● ● ● ●
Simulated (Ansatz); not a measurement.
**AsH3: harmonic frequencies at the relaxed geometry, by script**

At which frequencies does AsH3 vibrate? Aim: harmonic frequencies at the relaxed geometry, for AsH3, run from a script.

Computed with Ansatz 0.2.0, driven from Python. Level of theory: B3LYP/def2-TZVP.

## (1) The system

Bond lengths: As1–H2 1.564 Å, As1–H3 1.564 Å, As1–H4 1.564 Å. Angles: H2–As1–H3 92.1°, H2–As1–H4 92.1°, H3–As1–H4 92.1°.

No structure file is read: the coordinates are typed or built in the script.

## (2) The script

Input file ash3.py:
● ● ● ●

**Work order:**
Please transcribe the material line by line, exactly, from its opening line through the line that contains "## (2) The script".

**Written reply:**
Simulated (Ansatz); not a measurement.
**AsH3: harmonic frequencies at the relaxed geometry, by script**

At which frequencies does AsH3 vibrate? Aim: harmonic frequencies at the relaxed geometry, for AsH3, run from a script.

Computed with Ansatz 0.2.0, driven from Python. Level of theory: B3LYP/def2-TZVP.

## (1) The system

Bond lengths: As1–H2 1.564 Å, As1–H3 1.564 Å, As1–H4 1.564 Å. Angles: H2–As1–H3 92.1°, H2–As1–H4 92.1°, H3–As1–H4 92.1°.

No structure file is read: the coordinates are typed or built in the script.

## (2) The script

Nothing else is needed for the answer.